» **WORK TASK**: Retype the data that follows, keeping every character the same.

══ DATA ══
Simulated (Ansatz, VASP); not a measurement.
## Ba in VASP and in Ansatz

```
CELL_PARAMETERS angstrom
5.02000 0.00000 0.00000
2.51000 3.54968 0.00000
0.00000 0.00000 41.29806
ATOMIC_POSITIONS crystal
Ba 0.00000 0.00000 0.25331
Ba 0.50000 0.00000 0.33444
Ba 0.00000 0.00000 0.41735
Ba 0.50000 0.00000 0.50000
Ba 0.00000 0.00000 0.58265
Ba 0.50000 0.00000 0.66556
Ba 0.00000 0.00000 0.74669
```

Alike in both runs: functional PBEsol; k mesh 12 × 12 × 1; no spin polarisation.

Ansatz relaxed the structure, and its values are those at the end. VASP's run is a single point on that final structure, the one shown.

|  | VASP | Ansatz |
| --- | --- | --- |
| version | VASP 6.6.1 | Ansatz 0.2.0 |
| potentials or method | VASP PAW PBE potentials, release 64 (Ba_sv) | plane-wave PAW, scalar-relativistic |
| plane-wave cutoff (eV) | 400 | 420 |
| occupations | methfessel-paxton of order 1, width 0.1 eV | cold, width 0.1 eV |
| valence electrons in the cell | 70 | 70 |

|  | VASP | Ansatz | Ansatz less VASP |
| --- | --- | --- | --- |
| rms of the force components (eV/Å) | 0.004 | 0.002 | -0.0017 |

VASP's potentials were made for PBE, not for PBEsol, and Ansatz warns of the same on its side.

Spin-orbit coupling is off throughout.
═══

» **PROBLEM SOLUTION**:
Simulated (Ansatz, VASP); not a measurement.
## Ba in VASP and in Ansatz

```
CELL_PARAMETERS angstrom
5.02000 0.00000 0.00000
2.51000 3.54968 0.00000
0.00000 0.00000 41.29806
ATOMIC_POSITIONS crystal
Ba 0.00000 0.00000 0.25331
Ba 0.50000 0.00000 0.33444
Ba 0.00000 0.00000 0.41735
Ba 0.50000 0.00000 0.50000
Ba 0.00000 0.00000 0.58265
Ba 0.50000 0.00000 0.66556
Ba 0.00000 0.00000 0.74669
```

Alike in both runs: functional PBEsol; k mesh 12 × 12 × 1; no spin polarisation.

Ansatz relaxed the structure, and its values are those at the end. VASP's run is a single point on that final structure, the one shown.

|  | VASP | Ansatz |
| --- | --- | --- |
| version | VASP 6.6.1 | Ansatz 0.2.0 |
| potentials or method | VASP PAW PBE potentials, release 64 (Ba_sv) | plane-wave PAW, scalar-relativistic |
| plane-wave cutoff (eV) | 400 | 420 |
| occupations | methfessel-paxton of order 1, width 0.1 eV | cold, width 0.1 eV |
| valence electrons in the cell | 70 | 70 |

|  | VASP | Ansatz | Ansatz less VASP |
| --- | --- | --- | --- |
| rms of the force components (eV/Å) | 0.004 | 0.002 | -0.0017 |

VASP's potentials were made for PBE, not for PBEsol, and Ansatz warns of the same on its side.

Spin-orbit coupling is off throughout.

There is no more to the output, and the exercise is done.